_Action item_
Among the lines below, a stretch begins at the one with "Quantity | Value |" and ends at the one with "correction | no |". Repeat that stretch exactly, ends included.

_Supplied entries_
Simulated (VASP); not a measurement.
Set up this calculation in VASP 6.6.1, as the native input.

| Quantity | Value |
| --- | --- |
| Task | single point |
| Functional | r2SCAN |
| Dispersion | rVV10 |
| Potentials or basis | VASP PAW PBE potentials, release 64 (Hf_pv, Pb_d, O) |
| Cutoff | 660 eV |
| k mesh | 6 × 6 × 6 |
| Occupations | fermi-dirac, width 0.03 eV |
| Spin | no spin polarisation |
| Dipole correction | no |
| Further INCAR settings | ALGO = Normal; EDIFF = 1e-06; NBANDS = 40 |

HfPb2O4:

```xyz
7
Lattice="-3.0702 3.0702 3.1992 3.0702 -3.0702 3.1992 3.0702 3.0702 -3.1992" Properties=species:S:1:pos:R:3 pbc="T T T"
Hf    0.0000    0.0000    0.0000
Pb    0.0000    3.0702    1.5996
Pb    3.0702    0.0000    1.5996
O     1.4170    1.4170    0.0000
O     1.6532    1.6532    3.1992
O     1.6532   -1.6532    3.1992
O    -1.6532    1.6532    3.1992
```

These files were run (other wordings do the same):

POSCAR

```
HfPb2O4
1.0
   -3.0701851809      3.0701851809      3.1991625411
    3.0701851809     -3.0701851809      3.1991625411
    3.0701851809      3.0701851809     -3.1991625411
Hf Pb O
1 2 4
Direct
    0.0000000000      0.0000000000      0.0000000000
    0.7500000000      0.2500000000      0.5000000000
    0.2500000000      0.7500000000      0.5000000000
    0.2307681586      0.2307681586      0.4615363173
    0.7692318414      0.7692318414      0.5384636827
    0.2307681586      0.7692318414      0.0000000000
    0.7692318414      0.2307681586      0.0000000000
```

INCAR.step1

_Your response_
| Quantity | Value |
| --- | --- |
| Task | single point |
| Functional | r2SCAN |
| Dispersion | rVV10 |
| Potentials or basis | VASP PAW PBE potentials, release 64 (Hf_pv, Pb_d, O) |
| Cutoff | 660 eV |
| k mesh | 6 × 6 × 6 |
| Occupations | fermi-dirac, width 0.03 eV |
| Spin | no spin polarisation |
| Dipole correction | no |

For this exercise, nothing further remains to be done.